»»

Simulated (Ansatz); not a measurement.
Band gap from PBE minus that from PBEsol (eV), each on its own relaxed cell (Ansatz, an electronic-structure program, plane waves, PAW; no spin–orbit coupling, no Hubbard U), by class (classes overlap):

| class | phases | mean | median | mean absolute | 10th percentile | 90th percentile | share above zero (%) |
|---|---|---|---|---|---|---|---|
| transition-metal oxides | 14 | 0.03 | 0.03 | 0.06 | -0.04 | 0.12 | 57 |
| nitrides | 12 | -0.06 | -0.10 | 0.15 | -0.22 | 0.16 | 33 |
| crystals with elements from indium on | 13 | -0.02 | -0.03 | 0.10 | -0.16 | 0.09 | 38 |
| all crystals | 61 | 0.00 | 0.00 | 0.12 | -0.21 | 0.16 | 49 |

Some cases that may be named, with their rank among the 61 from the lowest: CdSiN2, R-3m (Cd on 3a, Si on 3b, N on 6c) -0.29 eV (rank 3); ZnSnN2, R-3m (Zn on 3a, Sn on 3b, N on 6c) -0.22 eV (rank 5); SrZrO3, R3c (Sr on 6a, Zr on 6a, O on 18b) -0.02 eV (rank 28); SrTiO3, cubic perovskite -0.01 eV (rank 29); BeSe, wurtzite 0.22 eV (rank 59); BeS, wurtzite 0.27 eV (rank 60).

««

Up to and including the line with "Band gap from", repeat the data exactly, starting from its first line; nothing else belongs in the response.

Simulated (Ansatz); not a measurement.
Band gap from PBE minus that from PBEsol (eV), each on its own relaxed cell (Ansatz, an electronic-structure program, plane waves, PAW; no spin–orbit coupling, no Hubbard U), by class (classes overlap):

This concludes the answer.